### [REQUIRED ACTION]
Repeat the data exactly, every last line of it.

§ §
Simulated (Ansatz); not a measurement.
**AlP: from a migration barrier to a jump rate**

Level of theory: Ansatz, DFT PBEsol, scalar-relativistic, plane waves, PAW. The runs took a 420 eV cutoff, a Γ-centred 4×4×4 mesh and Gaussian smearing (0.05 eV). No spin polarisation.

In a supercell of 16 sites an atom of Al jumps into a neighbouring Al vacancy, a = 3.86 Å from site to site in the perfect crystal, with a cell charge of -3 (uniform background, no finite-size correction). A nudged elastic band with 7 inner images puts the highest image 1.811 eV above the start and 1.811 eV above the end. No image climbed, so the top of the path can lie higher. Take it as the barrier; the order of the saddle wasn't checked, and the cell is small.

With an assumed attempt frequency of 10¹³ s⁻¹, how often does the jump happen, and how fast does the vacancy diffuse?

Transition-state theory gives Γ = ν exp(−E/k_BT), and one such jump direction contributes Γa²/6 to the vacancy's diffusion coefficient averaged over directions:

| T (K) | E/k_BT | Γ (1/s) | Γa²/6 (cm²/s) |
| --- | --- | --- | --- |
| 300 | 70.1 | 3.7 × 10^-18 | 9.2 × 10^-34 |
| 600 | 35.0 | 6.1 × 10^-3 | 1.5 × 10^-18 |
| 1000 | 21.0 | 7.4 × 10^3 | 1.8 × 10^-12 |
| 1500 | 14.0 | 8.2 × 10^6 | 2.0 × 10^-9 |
§ §

### [EXERCISE RESPONSE]
Simulated (Ansatz); not a measurement.
**AlP: from a migration barrier to a jump rate**

Level of theory: Ansatz, DFT PBEsol, scalar-relativistic, plane waves, PAW. The runs took a 420 eV cutoff, a Γ-centred 4×4×4 mesh and Gaussian smearing (0.05 eV). No spin polarisation.

In a supercell of 16 sites an atom of Al jumps into a neighbouring Al vacancy, a = 3.86 Å from site to site in the perfect crystal, with a cell charge of -3 (uniform background, no finite-size correction). A nudged elastic band with 7 inner images puts the highest image 1.811 eV above the start and 1.811 eV above the end. No image climbed, so the top of the path can lie higher. Take it as the barrier; the order of the saddle wasn't checked, and the cell is small.

With an assumed attempt frequency of 10¹³ s⁻¹, how often does the jump happen, and how fast does the vacancy diffuse?

Transition-state theory gives Γ = ν exp(−E/k_BT), and one such jump direction contributes Γa²/6 to the vacancy's diffusion coefficient averaged over directions:

| T (K) | E/k_BT | Γ (1/s) | Γa²/6 (cm²/s) |
| --- | --- | --- | --- |
| 300 | 70.1 | 3.7 × 10^-18 | 9.2 × 10^-34 |
| 600 | 35.0 | 6.1 × 10^-3 | 1.5 × 10^-18 |
| 1000 | 21.0 | 7.4 × 10^3 | 1.8 × 10^-12 |
| 1500 | 14.0 | 8.2 × 10^6 | 2.0 × 10^-9 |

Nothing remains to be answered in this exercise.